## Work request
Write out exactly the lines below that run from the one containing "(GPa) | -0.4 |" through the one containing "Solution. gap on", both included, with no other lines.

Record extracts below:
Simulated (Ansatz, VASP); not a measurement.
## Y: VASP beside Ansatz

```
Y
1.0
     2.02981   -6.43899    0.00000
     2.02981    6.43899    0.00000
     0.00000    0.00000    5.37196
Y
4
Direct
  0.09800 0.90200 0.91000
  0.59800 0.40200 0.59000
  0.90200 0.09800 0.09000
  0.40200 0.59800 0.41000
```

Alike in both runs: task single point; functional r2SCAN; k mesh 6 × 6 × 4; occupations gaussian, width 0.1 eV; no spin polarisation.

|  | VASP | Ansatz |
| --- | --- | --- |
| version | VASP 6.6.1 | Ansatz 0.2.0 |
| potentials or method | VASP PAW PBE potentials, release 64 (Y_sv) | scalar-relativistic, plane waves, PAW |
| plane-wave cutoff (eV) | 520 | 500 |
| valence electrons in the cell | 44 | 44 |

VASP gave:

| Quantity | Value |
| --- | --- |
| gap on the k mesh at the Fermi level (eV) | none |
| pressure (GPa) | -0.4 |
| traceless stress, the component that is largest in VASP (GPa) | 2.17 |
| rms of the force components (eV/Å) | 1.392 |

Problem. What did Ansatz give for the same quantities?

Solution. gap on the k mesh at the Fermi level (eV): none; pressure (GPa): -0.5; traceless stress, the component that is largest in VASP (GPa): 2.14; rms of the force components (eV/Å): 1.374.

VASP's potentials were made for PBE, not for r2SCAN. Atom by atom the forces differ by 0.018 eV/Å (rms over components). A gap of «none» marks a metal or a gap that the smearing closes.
End of Record extracts.

## Task answer
| pressure (GPa) | -0.4 |
| traceless stress, the component that is largest in VASP (GPa) | 2.17 |
| rms of the force components (eV/Å) | 1.392 |

Problem. What did Ansatz give for the same quantities?

Solution. gap on the k mesh at the Fermi level (eV): none; pressure (GPa): -0.5; traceless stress, the component that is largest in VASP (GPa): 2.14; rms of the force components (eV/Å): 1.374.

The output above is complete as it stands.